Work instruction.
The data beneath this task is to be duplicated exactly, in its entirety.

○ ○ ○ ○

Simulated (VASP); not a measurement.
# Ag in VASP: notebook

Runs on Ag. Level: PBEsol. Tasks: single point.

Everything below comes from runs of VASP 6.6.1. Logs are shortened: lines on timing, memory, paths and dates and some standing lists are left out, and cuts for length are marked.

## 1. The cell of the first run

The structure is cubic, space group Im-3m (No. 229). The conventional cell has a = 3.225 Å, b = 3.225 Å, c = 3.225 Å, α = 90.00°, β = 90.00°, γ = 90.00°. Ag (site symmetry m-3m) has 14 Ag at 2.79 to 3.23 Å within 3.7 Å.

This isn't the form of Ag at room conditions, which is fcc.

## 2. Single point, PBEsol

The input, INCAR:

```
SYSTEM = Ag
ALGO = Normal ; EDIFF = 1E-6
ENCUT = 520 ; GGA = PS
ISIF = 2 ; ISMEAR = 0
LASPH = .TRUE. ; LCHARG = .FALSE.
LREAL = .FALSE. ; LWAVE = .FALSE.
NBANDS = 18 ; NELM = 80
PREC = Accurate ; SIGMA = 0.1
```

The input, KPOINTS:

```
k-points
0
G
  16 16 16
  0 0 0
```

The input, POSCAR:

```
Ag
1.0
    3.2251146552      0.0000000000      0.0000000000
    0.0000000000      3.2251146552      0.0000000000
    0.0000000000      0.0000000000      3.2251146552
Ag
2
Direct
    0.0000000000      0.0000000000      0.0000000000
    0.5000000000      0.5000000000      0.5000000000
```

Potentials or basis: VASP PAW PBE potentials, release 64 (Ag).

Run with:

○ ○ ○ ○

Exercise answer.
Simulated (VASP); not a measurement.
# Ag in VASP: notebook

Runs on Ag. Level: PBEsol. Tasks: single point.

Everything below comes from runs of VASP 6.6.1. Logs are shortened: lines on timing, memory, paths and dates and some standing lists are left out, and cuts for length are marked.

## 1. The cell of the first run

The structure is cubic, space group Im-3m (No. 229). The conventional cell has a = 3.225 Å, b = 3.225 Å, c = 3.225 Å, α = 90.00°, β = 90.00°, γ = 90.00°. Ag (site symmetry m-3m) has 14 Ag at 2.79 to 3.23 Å within 3.7 Å.

This isn't the form of Ag at room conditions, which is fcc.

## 2. Single point, PBEsol

The input, INCAR:

```
SYSTEM = Ag
ALGO = Normal ; EDIFF = 1E-6
ENCUT = 520 ; GGA = PS
ISIF = 2 ; ISMEAR = 0
LASPH = .TRUE. ; LCHARG = .FALSE.
LREAL = .FALSE. ; LWAVE = .FALSE.
NBANDS = 18 ; NELM = 80
PREC = Accurate ; SIGMA = 0.1
```

The input, KPOINTS:

```
k-points
0
G
  16 16 16
  0 0 0
```

The input, POSCAR:

```
Ag
1.0
    3.2251146552      0.0000000000      0.0000000000
    0.0000000000      3.2251146552      0.0000000000
    0.0000000000      0.0000000000      3.2251146552
Ag
2
Direct
    0.0000000000      0.0000000000      0.0000000000
    0.5000000000      0.5000000000      0.5000000000
```

Potentials or basis: VASP PAW PBE potentials, release 64 (Ag).

Run with:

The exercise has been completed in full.